# Action item
Nothing but the lines from the start of the entries through the line containing "This is the LDA-relaxed structure." should appear in the answer, each given exactly.

# The data
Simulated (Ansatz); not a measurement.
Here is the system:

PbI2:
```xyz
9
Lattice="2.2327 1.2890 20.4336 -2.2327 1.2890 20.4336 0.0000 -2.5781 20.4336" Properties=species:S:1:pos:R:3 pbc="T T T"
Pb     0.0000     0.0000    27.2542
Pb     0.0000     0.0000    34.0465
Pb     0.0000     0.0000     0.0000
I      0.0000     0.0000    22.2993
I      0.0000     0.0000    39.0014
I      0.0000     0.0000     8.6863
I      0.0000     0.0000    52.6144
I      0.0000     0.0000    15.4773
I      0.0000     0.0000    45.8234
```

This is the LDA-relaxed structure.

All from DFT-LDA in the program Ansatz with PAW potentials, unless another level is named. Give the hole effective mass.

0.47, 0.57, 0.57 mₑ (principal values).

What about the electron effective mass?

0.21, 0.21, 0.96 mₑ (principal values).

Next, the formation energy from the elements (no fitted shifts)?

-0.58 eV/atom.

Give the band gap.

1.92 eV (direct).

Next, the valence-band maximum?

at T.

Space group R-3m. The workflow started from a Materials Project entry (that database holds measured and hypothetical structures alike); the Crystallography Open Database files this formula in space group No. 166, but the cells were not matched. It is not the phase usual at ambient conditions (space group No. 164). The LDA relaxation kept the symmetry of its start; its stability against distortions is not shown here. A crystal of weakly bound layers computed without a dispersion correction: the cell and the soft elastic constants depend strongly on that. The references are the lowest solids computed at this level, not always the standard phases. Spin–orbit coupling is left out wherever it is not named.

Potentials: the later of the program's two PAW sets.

# Your solution
Simulated (Ansatz); not a measurement.
Here is the system:

PbI2:
```xyz
9
Lattice="2.2327 1.2890 20.4336 -2.2327 1.2890 20.4336 0.0000 -2.5781 20.4336" Properties=species:S:1:pos:R:3 pbc="T T T"
Pb     0.0000     0.0000    27.2542
Pb     0.0000     0.0000    34.0465
Pb     0.0000     0.0000     0.0000
I      0.0000     0.0000    22.2993
I      0.0000     0.0000    39.0014
I      0.0000     0.0000     8.6863
I      0.0000     0.0000    52.6144
I      0.0000     0.0000    15.4773
I      0.0000     0.0000    45.8234
```

This is the LDA-relaxed structure.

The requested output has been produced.